Action item »
When you reach the line with "Answer: It is" in the data below, begin printing lines exactly, and stop once the line with "Answer: The run" has been printed.

Top of Dataset records

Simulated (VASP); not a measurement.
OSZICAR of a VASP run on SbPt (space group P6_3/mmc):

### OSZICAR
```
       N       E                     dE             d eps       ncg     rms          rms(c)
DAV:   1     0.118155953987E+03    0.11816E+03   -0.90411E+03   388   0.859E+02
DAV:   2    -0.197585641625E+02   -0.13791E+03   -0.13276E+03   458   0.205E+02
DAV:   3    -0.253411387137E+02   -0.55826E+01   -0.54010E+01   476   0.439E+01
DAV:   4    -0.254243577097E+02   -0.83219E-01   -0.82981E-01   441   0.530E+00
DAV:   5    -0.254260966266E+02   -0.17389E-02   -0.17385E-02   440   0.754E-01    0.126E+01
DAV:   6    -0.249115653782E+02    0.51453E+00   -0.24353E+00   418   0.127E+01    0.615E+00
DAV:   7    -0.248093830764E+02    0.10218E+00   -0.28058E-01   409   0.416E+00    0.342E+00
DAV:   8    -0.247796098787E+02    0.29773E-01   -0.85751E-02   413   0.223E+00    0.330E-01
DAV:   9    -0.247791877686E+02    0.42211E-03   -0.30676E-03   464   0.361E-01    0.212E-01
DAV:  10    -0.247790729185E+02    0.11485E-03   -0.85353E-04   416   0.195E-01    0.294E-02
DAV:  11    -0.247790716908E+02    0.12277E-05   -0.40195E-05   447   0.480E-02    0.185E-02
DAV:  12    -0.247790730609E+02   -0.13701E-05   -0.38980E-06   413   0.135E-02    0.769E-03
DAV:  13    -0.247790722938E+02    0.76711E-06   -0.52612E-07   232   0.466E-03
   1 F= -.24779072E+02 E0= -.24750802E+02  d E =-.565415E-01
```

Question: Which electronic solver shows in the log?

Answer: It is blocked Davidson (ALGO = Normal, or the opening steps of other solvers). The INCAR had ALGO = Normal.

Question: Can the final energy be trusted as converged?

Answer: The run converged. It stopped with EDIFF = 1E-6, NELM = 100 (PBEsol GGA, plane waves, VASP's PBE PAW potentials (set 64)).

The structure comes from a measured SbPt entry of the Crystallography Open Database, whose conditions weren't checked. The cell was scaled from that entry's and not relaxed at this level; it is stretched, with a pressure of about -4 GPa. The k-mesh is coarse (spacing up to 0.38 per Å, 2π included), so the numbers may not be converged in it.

Bottom of Dataset records

Answer box »
Answer: It is blocked Davidson (ALGO = Normal, or the opening steps of other solvers). The INCAR had ALGO = Normal.

Question: Can the final energy be trusted as converged?

Answer: The run converged. It stopped with EDIFF = 1E-6, NELM = 100 (PBEsol GGA, plane waves, VASP's PBE PAW potentials (set 64)).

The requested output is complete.